• [BRIEF]
The span to repeat in the listing below runs from the line containing "# Eigenchannels: one Mg atom in a Sc chain" to the line containing "The transmission of", inclusive. Repeat it exactly, and only it.

• [EXCERPTED DATA]
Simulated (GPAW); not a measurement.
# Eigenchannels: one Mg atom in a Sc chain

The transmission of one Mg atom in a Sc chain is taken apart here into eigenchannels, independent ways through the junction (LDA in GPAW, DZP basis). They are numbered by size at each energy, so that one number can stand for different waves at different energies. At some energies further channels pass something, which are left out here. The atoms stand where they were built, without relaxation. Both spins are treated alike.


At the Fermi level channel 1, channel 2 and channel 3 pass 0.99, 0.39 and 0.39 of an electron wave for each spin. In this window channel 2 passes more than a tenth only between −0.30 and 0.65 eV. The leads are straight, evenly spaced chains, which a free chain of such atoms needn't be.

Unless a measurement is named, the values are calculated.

• [TASK RESULT]
# Eigenchannels: one Mg atom in a Sc chain

The transmission of one Mg atom in a Sc chain is taken apart here into eigenchannels, independent ways through the junction (LDA in GPAW, DZP basis). They are numbered by size at each energy, so that one number can stand for different waves at different energies. At some energies further channels pass something, which are left out here. The atoms stand where they were built, without relaxation. Both spins are treated alike.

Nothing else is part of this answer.